—————
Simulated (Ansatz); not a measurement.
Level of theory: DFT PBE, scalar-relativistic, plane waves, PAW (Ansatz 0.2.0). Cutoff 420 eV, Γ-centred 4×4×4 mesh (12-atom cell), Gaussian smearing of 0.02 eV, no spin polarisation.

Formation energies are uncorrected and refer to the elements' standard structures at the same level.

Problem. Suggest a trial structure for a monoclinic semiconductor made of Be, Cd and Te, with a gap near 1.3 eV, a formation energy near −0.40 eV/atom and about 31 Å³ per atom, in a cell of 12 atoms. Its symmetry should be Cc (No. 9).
—————

ACTIVITY:
Every line of the listing above is to be repeated exactly as written.

TASK ANSWER:
Simulated (Ansatz); not a measurement.
Level of theory: DFT PBE, scalar-relativistic, plane waves, PAW (Ansatz 0.2.0). Cutoff 420 eV, Γ-centred 4×4×4 mesh (12-atom cell), Gaussian smearing of 0.02 eV, no spin polarisation.

Formation energies are uncorrected and refer to the elements' standard structures at the same level.

Problem. Suggest a trial structure for a monoclinic semiconductor made of Be, Cd and Te, with a gap near 1.3 eV, a formation energy near −0.40 eV/atom and about 31 Å³ per atom, in a cell of 12 atoms. Its symmetry should be Cc (No. 9).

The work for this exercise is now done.